### [Exercise]
Provide an exact copy of the lines from the beginning of the records through the line that includes "An F vacancy", and of no others.

### [Record set]
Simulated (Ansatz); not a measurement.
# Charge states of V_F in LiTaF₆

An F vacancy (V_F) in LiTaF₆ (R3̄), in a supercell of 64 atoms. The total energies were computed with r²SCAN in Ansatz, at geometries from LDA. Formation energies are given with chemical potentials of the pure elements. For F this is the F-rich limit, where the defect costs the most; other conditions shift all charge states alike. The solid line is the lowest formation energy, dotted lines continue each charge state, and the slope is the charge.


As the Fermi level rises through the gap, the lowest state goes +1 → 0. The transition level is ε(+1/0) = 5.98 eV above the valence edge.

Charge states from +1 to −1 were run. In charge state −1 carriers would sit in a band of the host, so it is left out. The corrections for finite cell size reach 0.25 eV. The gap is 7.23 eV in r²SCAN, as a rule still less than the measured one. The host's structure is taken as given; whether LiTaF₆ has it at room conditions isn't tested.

### [Task result]
Simulated (Ansatz); not a measurement.
# Charge states of V_F in LiTaF₆

An F vacancy (V_F) in LiTaF₆ (R3̄), in a supercell of 64 atoms. The total energies were computed with r²SCAN in Ansatz, at geometries from LDA. Formation energies are given with chemical potentials of the pure elements. For F this is the F-rich limit, where the defect costs the most; other conditions shift all charge states alike. The solid line is the lowest formation energy, dotted lines continue each charge state, and the slope is the charge.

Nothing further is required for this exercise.